Work order =>
The lines from the start of the data up to and including the one with "Method of the" should be returned exactly, and nothing else.

Data supplied =>
* * * *

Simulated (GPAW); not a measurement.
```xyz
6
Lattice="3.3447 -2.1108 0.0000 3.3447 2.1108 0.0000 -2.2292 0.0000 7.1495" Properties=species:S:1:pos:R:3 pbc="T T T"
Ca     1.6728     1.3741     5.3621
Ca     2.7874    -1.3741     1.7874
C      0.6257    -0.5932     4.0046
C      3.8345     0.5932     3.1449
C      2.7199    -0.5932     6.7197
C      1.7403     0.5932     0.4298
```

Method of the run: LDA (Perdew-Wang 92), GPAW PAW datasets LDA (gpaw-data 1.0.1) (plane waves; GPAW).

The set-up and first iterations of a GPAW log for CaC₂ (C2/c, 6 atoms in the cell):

* * * *

Response =>
Simulated (GPAW); not a measurement.
```xyz
6
Lattice="3.3447 -2.1108 0.0000 3.3447 2.1108 0.0000 -2.2292 0.0000 7.1495" Properties=species:S:1:pos:R:3 pbc="T T T"
Ca     1.6728     1.3741     5.3621
Ca     2.7874    -1.3741     1.7874
C      0.6257    -0.5932     4.0046
C      3.8345     0.5932     3.1449
C      2.7199    -0.5932     6.7197
C      1.7403     0.5932     0.4298
```

Method of the run: LDA (Perdew-Wang 92), GPAW PAW datasets LDA (gpaw-data 1.0.1) (plane waves; GPAW).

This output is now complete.